● LISTED ENTRIES
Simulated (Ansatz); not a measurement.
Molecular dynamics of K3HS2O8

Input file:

● ACTIVITY
The reply should consist solely of the lines of the data, exact, from the opening line through the line with "Molecular dynamics of K3HS2O8", inclusive.

● EXERCISE RESPONSE
Simulated (Ansatz); not a measurement.
Molecular dynamics of K3HS2O8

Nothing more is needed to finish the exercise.